※ ※ ※

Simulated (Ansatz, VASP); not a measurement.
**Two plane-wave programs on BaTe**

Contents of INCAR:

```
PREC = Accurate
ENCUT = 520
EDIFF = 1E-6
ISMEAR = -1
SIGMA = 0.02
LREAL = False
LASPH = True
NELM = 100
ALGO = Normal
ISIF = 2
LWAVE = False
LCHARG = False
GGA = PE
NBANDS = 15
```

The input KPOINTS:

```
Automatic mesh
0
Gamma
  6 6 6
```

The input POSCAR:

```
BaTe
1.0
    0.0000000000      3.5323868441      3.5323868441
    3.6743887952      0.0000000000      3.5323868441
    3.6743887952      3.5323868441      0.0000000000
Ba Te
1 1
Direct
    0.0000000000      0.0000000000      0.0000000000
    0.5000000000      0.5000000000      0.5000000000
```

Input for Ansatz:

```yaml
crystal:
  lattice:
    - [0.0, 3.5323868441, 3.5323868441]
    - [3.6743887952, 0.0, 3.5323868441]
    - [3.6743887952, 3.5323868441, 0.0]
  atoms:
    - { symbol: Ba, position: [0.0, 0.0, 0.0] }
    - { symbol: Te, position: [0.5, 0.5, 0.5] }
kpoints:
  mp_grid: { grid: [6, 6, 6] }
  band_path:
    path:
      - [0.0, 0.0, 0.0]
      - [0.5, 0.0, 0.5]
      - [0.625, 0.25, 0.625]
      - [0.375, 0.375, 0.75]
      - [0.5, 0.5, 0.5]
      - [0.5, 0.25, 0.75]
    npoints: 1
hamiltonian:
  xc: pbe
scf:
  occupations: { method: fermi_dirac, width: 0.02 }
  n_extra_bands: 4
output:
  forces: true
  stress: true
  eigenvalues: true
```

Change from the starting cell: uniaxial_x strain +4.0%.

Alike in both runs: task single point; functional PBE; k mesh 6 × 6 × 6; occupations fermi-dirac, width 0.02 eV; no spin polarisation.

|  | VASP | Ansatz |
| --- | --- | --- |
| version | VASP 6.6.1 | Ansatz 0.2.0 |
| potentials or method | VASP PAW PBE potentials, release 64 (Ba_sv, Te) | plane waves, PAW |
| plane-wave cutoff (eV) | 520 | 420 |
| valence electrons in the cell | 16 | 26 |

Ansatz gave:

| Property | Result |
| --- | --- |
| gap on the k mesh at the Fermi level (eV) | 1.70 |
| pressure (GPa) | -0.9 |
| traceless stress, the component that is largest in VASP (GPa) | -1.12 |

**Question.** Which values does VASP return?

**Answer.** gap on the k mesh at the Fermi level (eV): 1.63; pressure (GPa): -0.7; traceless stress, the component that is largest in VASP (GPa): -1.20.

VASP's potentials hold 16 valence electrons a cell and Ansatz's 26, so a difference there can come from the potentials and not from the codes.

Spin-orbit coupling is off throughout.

※ ※ ※

Could you return, word for word, only the lines running from the first line of the material above to the line that contains "(GPa) | -1.12 |", inclusive?

Simulated (Ansatz, VASP); not a measurement.
**Two plane-wave programs on BaTe**

Contents of INCAR:

```
PREC = Accurate
ENCUT = 520
EDIFF = 1E-6
ISMEAR = -1
SIGMA = 0.02
LREAL = False
LASPH = True
NELM = 100
ALGO = Normal
ISIF = 2
LWAVE = False
LCHARG = False
GGA = PE
NBANDS = 15
```

The input KPOINTS:

```
Automatic mesh
0
Gamma
  6 6 6
```

The input POSCAR:

```
BaTe
1.0
    0.0000000000      3.5323868441      3.5323868441
    3.6743887952      0.0000000000      3.5323868441
    3.6743887952      3.5323868441      0.0000000000
Ba Te
1 1
Direct
    0.0000000000      0.0000000000      0.0000000000
    0.5000000000      0.5000000000      0.5000000000
```

Input for Ansatz:

```yaml
crystal:
  lattice:
    - [0.0, 3.5323868441, 3.5323868441]
    - [3.6743887952, 0.0, 3.5323868441]
    - [3.6743887952, 3.5323868441, 0.0]
  atoms:
    - { symbol: Ba, position: [0.0, 0.0, 0.0] }
    - { symbol: Te, position: [0.5, 0.5, 0.5] }
kpoints:
  mp_grid: { grid: [6, 6, 6] }
  band_path:
    path:
      - [0.0, 0.0, 0.0]
      - [0.5, 0.0, 0.5]
      - [0.625, 0.25, 0.625]
      - [0.375, 0.375, 0.75]
      - [0.5, 0.5, 0.5]
      - [0.5, 0.25, 0.75]
    npoints: 1
hamiltonian:
  xc: pbe
scf:
  occupations: { method: fermi_dirac, width: 0.02 }
  n_extra_bands: 4
output:
  forces: true
  stress: true
  eigenvalues: true
```

Change from the starting cell: uniaxial_x strain +4.0%.

Alike in both runs: task single point; functional PBE; k mesh 6 × 6 × 6; occupations fermi-dirac, width 0.02 eV; no spin polarisation.

|  | VASP | Ansatz |
| --- | --- | --- |
| version | VASP 6.6.1 | Ansatz 0.2.0 |
| potentials or method | VASP PAW PBE potentials, release 64 (Ba_sv, Te) | plane waves, PAW |
| plane-wave cutoff (eV) | 520 | 420 |
| valence electrons in the cell | 16 | 26 |

Ansatz gave:

| Property | Result |
| --- | --- |
| gap on the k mesh at the Fermi level (eV) | 1.70 |
| pressure (GPa) | -0.9 |
| traceless stress, the component that is largest in VASP (GPa) | -1.12 |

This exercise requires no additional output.